Work order
Repeat the records. Match each character exactly.

● ● ● ●

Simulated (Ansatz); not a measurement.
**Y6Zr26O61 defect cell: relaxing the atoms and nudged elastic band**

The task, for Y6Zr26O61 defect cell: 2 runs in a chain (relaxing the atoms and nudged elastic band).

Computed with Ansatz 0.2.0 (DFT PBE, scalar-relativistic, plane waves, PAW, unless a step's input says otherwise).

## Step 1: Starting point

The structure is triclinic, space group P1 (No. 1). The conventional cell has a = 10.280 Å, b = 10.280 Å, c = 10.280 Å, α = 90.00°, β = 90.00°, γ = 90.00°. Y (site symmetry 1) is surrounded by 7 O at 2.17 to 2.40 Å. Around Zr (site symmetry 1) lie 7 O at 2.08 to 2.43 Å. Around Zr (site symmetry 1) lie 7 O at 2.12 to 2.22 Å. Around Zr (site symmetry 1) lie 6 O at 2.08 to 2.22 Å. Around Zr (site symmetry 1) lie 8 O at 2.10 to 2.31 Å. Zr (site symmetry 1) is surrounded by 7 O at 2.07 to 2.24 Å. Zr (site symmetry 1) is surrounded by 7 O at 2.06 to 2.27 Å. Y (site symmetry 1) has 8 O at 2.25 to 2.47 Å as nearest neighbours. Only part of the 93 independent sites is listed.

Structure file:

● ● ● ●

Expected answer
Simulated (Ansatz); not a measurement.
**Y6Zr26O61 defect cell: relaxing the atoms and nudged elastic band**

The task, for Y6Zr26O61 defect cell: 2 runs in a chain (relaxing the atoms and nudged elastic band).

Computed with Ansatz 0.2.0 (DFT PBE, scalar-relativistic, plane waves, PAW, unless a step's input says otherwise).

## Step 1: Starting point

The structure is triclinic, space group P1 (No. 1). The conventional cell has a = 10.280 Å, b = 10.280 Å, c = 10.280 Å, α = 90.00°, β = 90.00°, γ = 90.00°. Y (site symmetry 1) is surrounded by 7 O at 2.17 to 2.40 Å. Around Zr (site symmetry 1) lie 7 O at 2.08 to 2.43 Å. Around Zr (site symmetry 1) lie 7 O at 2.12 to 2.22 Å. Around Zr (site symmetry 1) lie 6 O at 2.08 to 2.22 Å. Around Zr (site symmetry 1) lie 8 O at 2.10 to 2.31 Å. Zr (site symmetry 1) is surrounded by 7 O at 2.07 to 2.24 Å. Zr (site symmetry 1) is surrounded by 7 O at 2.06 to 2.27 Å. Y (site symmetry 1) has 8 O at 2.25 to 2.47 Å as nearest neighbours. Only part of the 93 independent sites is listed.

Structure file:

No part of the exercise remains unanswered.